Work instruction: Nothing in the data should be left out or altered when it is retyped.

Information provided:
§ §

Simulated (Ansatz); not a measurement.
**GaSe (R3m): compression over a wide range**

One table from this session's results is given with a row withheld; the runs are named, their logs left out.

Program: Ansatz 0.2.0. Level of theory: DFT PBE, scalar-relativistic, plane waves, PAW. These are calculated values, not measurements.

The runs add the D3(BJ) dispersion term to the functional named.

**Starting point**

§ §

Expected answer:
Simulated (Ansatz); not a measurement.
**GaSe (R3m): compression over a wide range**

One table from this session's results is given with a row withheld; the runs are named, their logs left out.

Program: Ansatz 0.2.0. Level of theory: DFT PBE, scalar-relativistic, plane waves, PAW. These are calculated values, not measurements.

The runs add the D3(BJ) dispersion term to the functional named.

**Starting point**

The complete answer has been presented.